__Given records__
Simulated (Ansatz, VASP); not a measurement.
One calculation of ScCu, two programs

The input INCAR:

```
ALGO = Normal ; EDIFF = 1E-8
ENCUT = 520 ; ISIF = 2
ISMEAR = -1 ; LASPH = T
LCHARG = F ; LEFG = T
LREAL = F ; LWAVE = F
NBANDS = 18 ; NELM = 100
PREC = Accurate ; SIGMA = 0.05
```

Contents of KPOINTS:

__Work instruction__
Copy out the records once more, exactly as they are written.

__Solution__
Simulated (Ansatz, VASP); not a measurement.
One calculation of ScCu, two programs

The input INCAR:

```
ALGO = Normal ; EDIFF = 1E-8
ENCUT = 520 ; ISIF = 2
ISMEAR = -1 ; LASPH = T
LCHARG = F ; LEFG = T
LREAL = F ; LWAVE = F
NBANDS = 18 ; NELM = 100
PREC = Accurate ; SIGMA = 0.05
```

Contents of KPOINTS:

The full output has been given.